### [Brief]
Everything in the listing should be restated word for word.

### [Material shown]
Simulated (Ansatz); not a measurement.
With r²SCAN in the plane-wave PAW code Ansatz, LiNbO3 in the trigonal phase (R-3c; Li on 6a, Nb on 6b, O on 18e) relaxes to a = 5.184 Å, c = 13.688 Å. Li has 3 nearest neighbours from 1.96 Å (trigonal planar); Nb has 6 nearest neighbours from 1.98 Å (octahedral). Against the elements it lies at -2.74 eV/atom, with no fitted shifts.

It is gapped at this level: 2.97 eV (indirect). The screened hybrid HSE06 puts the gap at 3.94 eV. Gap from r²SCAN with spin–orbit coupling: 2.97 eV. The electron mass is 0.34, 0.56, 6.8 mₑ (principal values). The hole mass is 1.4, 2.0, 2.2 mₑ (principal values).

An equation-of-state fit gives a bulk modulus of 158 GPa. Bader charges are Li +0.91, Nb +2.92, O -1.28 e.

### [Exercise response]
Simulated (Ansatz); not a measurement.
With r²SCAN in the plane-wave PAW code Ansatz, LiNbO3 in the trigonal phase (R-3c; Li on 6a, Nb on 6b, O on 18e) relaxes to a = 5.184 Å, c = 13.688 Å. Li has 3 nearest neighbours from 1.96 Å (trigonal planar); Nb has 6 nearest neighbours from 1.98 Å (octahedral). Against the elements it lies at -2.74 eV/atom, with no fitted shifts.

It is gapped at this level: 2.97 eV (indirect). The screened hybrid HSE06 puts the gap at 3.94 eV. Gap from r²SCAN with spin–orbit coupling: 2.97 eV. The electron mass is 0.34, 0.56, 6.8 mₑ (principal values). The hole mass is 1.4, 2.0, 2.2 mₑ (principal values).

An equation-of-state fit gives a bulk modulus of 158 GPa. Bader charges are Li +0.91, Nb +2.92, O -1.28 e.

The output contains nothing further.